> **Work order**
Set every entry down again exactly, omitting none.

··········

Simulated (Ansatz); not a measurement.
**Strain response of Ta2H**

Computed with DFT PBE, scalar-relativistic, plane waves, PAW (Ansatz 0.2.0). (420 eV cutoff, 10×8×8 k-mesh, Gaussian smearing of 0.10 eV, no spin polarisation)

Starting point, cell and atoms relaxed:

··········

> **Result**
Simulated (Ansatz); not a measurement.
**Strain response of Ta2H**

Computed with DFT PBE, scalar-relativistic, plane waves, PAW (Ansatz 0.2.0). (420 eV cutoff, 10×8×8 k-mesh, Gaussian smearing of 0.10 eV, no spin polarisation)

Starting point, cell and atoms relaxed:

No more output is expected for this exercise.